*** Information shown

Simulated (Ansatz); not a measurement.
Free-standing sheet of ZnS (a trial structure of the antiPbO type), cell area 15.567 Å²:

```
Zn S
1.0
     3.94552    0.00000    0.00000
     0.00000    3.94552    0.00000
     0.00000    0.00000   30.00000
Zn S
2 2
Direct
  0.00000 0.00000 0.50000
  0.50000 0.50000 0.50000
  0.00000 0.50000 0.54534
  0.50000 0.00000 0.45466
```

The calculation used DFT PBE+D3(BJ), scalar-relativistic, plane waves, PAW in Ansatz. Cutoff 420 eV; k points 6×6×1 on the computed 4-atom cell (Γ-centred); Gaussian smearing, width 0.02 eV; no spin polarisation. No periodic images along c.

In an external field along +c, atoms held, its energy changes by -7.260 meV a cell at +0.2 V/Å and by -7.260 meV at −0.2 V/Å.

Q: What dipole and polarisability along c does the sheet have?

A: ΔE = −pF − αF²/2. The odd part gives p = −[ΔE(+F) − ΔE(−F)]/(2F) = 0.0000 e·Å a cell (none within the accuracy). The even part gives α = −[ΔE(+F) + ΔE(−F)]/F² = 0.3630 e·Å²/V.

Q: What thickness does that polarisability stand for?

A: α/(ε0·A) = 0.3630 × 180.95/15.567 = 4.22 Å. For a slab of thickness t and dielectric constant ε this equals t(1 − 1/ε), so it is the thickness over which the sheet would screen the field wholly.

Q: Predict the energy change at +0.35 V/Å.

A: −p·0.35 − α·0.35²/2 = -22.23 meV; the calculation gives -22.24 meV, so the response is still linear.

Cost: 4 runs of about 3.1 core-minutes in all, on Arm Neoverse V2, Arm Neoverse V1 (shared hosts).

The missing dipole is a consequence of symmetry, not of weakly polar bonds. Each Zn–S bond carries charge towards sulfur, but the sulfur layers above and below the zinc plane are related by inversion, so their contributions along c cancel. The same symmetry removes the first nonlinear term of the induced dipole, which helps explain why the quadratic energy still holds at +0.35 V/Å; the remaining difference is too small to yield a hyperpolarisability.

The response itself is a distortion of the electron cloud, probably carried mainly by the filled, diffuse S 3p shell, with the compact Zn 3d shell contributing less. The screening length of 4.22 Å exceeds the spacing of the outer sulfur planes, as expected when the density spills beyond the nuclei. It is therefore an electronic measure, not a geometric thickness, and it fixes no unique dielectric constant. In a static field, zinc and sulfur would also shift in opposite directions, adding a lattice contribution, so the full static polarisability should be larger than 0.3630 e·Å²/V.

******

■ Action item ■
Using the listing above, copy exactly the line that contains "Q: What dipole", the line that contains "Cost: 4 runs", and each line that falls between them.

■ Written reply ■
Q: What dipole and polarisability along c does the sheet have?

A: ΔE = −pF − αF²/2. The odd part gives p = −[ΔE(+F) − ΔE(−F)]/(2F) = 0.0000 e·Å a cell (none within the accuracy). The even part gives α = −[ΔE(+F) + ΔE(−F)]/F² = 0.3630 e·Å²/V.

Q: What thickness does that polarisability stand for?

A: α/(ε0·A) = 0.3630 × 180.95/15.567 = 4.22 Å. For a slab of thickness t and dielectric constant ε this equals t(1 − 1/ε), so it is the thickness over which the sheet would screen the field wholly.

Q: Predict the energy change at +0.35 V/Å.

A: −p·0.35 − α·0.35²/2 = -22.23 meV; the calculation gives -22.24 meV, so the response is still linear.

Cost: 4 runs of about 3.1 core-minutes in all, on Arm Neoverse V2, Arm Neoverse V1 (shared hosts).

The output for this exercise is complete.